### Exercise:
Every entry must be copied word for word.

### Available data:
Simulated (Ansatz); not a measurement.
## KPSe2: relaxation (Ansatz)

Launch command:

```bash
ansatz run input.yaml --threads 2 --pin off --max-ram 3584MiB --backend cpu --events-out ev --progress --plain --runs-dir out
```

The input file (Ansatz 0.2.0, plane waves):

### Your solution:
Simulated (Ansatz); not a measurement.
## KPSe2: relaxation (Ansatz)

Launch command:

```bash
ansatz run input.yaml --threads 2 --pin off --max-ram 3584MiB --backend cpu --events-out ev --progress --plain --runs-dir out
```

The input file (Ansatz 0.2.0, plane waves):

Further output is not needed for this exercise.